_Assignment_
Print each line from the start of the records below up through the line where "Method: Ansatz 0.2.0, DFT, PBEsol, PAW" is found, exactly as given.

_Material shown_
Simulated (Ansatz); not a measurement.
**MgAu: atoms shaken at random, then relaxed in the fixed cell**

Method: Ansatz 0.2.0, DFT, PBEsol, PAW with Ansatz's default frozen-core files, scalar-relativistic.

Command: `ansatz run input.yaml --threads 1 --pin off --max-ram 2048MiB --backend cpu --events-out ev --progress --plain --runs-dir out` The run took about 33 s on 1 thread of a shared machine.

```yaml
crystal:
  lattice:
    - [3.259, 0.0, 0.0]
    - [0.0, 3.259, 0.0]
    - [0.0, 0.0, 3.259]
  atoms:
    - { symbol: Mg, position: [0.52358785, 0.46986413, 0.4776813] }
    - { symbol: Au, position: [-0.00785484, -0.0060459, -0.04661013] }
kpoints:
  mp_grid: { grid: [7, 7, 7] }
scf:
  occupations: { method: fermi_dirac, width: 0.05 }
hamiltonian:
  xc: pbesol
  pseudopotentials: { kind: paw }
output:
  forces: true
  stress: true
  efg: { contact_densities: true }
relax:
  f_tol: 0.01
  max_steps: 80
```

_Task result_
Simulated (Ansatz); not a measurement.
**MgAu: atoms shaken at random, then relaxed in the fixed cell**

Method: Ansatz 0.2.0, DFT, PBEsol, PAW with Ansatz's default frozen-core files, scalar-relativistic.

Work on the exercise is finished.